● Work item
Exactly as written, copy the lines that run from the start of the data below to the line containing "symmetry | x | y | z |", both ends included.

------------------------------------------------------------------------

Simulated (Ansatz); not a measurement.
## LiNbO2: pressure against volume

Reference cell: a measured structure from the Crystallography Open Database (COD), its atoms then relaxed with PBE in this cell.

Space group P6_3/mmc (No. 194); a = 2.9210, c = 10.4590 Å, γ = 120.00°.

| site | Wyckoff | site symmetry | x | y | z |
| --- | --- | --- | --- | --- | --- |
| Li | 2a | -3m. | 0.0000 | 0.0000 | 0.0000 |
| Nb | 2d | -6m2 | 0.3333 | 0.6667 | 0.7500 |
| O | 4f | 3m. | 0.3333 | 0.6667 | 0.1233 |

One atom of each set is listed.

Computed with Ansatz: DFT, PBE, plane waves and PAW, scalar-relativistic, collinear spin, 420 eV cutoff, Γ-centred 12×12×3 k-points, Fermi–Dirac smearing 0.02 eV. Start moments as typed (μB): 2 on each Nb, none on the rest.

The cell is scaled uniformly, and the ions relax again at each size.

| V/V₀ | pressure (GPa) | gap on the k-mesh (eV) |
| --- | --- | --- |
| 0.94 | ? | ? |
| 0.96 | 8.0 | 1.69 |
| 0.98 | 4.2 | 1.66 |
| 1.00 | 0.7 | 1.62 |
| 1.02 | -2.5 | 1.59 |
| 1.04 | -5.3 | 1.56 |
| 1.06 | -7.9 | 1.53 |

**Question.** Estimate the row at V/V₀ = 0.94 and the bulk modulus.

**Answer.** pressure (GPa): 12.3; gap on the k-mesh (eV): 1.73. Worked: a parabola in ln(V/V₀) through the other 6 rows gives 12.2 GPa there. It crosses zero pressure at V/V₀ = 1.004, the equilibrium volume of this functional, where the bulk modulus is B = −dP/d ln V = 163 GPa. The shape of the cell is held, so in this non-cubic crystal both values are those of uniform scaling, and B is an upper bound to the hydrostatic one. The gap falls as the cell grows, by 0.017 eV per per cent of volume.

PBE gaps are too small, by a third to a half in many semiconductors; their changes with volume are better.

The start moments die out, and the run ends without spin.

------------------------------------------------------------------------

● Result
Simulated (Ansatz); not a measurement.
## LiNbO2: pressure against volume

Reference cell: a measured structure from the Crystallography Open Database (COD), its atoms then relaxed with PBE in this cell.

Space group P6_3/mmc (No. 194); a = 2.9210, c = 10.4590 Å, γ = 120.00°.

| site | Wyckoff | site symmetry | x | y | z |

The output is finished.